» **ASSIGNMENT**
Up to and including the line with "The vacancy sits", please reproduce the lines below exactly, beginning with the first.

» **PROVIDED INFORMATION**
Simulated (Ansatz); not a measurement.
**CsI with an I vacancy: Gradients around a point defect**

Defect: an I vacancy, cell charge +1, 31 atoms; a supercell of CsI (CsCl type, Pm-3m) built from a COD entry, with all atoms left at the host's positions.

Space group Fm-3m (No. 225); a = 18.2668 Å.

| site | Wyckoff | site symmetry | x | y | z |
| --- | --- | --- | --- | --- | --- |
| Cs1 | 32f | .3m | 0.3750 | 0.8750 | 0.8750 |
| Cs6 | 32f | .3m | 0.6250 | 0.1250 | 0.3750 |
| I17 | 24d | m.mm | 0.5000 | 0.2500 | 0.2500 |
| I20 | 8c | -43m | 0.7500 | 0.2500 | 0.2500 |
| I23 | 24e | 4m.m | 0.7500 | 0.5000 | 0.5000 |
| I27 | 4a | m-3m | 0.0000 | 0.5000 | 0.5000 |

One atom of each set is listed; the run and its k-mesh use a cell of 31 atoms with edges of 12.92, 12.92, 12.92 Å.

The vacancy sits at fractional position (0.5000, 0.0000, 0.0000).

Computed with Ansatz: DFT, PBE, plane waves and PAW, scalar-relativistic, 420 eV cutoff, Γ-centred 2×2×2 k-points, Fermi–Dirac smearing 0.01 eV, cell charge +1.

» **RESPONSE AREA**
Simulated (Ansatz); not a measurement.
**CsI with an I vacancy: Gradients around a point defect**

Defect: an I vacancy, cell charge +1, 31 atoms; a supercell of CsI (CsCl type, Pm-3m) built from a COD entry, with all atoms left at the host's positions.

Space group Fm-3m (No. 225); a = 18.2668 Å.

| site | Wyckoff | site symmetry | x | y | z |
| --- | --- | --- | --- | --- | --- |
| Cs1 | 32f | .3m | 0.3750 | 0.8750 | 0.8750 |
| Cs6 | 32f | .3m | 0.6250 | 0.1250 | 0.3750 |
| I17 | 24d | m.mm | 0.5000 | 0.2500 | 0.2500 |
| I20 | 8c | -43m | 0.7500 | 0.2500 | 0.2500 |
| I23 | 24e | 4m.m | 0.7500 | 0.5000 | 0.5000 |
| I27 | 4a | m-3m | 0.0000 | 0.5000 | 0.5000 |

One atom of each set is listed; the run and its k-mesh use a cell of 31 atoms with edges of 12.92, 12.92, 12.92 Å.

The vacancy sits at fractional position (0.5000, 0.0000, 0.0000).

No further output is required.